## Excerpted data:
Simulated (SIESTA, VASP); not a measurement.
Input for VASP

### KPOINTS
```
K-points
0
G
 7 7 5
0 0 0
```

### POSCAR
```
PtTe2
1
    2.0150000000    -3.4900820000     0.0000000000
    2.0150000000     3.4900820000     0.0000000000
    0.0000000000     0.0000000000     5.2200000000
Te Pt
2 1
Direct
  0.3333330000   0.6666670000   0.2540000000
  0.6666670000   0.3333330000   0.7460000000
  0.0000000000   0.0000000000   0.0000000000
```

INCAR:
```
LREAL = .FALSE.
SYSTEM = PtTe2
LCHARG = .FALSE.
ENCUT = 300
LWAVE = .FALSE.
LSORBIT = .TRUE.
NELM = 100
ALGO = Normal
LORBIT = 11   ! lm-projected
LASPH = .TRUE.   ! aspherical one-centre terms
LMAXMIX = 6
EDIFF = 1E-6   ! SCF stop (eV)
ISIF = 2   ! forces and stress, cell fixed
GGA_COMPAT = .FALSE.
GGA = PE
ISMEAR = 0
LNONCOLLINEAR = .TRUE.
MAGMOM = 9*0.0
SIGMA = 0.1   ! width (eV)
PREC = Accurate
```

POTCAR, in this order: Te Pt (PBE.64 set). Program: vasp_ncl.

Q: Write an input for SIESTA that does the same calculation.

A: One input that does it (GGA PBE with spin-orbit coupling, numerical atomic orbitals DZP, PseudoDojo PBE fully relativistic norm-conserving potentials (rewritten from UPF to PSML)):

## Assigned task:
Repeat the data above exactly.

## Response:
Simulated (SIESTA, VASP); not a measurement.
Input for VASP

### KPOINTS
```
K-points
0
G
 7 7 5
0 0 0
```

### POSCAR
```
PtTe2
1
    2.0150000000    -3.4900820000     0.0000000000
    2.0150000000     3.4900820000     0.0000000000
    0.0000000000     0.0000000000     5.2200000000
Te Pt
2 1
Direct
  0.3333330000   0.6666670000   0.2540000000
  0.6666670000   0.3333330000   0.7460000000
  0.0000000000   0.0000000000   0.0000000000
```

INCAR:
```
LREAL = .FALSE.
SYSTEM = PtTe2
LCHARG = .FALSE.
ENCUT = 300
LWAVE = .FALSE.
LSORBIT = .TRUE.
NELM = 100
ALGO = Normal
LORBIT = 11   ! lm-projected
LASPH = .TRUE.   ! aspherical one-centre terms
LMAXMIX = 6
EDIFF = 1E-6   ! SCF stop (eV)
ISIF = 2   ! forces and stress, cell fixed
GGA_COMPAT = .FALSE.
GGA = PE
ISMEAR = 0
LNONCOLLINEAR = .TRUE.
MAGMOM = 9*0.0
SIGMA = 0.1   ! width (eV)
PREC = Accurate
```

POTCAR, in this order: Te Pt (PBE.64 set). Program: vasp_ncl.

Q: Write an input for SIESTA that does the same calculation.

A: One input that does it (GGA PBE with spin-orbit coupling, numerical atomic orbitals DZP, PseudoDojo PBE fully relativistic norm-conserving potentials (rewritten from UPF to PSML)):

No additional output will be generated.